▶ _Record excerpts_
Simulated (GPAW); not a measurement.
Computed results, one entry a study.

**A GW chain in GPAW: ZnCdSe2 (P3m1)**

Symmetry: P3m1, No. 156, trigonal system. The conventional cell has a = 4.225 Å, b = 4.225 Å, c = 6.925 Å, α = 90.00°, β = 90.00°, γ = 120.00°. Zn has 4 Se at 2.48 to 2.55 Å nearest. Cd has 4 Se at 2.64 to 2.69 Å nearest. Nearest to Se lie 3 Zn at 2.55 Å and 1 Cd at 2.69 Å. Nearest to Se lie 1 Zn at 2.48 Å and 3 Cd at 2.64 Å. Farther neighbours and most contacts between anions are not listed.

▶ _Activity_
Return an exact copy of the listing above, complete in every line.

▶ _Answer box_
Simulated (GPAW); not a measurement.
Computed results, one entry a study.

**A GW chain in GPAW: ZnCdSe2 (P3m1)**

Symmetry: P3m1, No. 156, trigonal system. The conventional cell has a = 4.225 Å, b = 4.225 Å, c = 6.925 Å, α = 90.00°, β = 90.00°, γ = 120.00°. Zn has 4 Se at 2.48 to 2.55 Å nearest. Cd has 4 Se at 2.64 to 2.69 Å nearest. Nearest to Se lie 3 Zn at 2.55 Å and 1 Cd at 2.69 Å. Nearest to Se lie 1 Zn at 2.48 Å and 3 Cd at 2.64 Å. Farther neighbours and most contacts between anions are not listed.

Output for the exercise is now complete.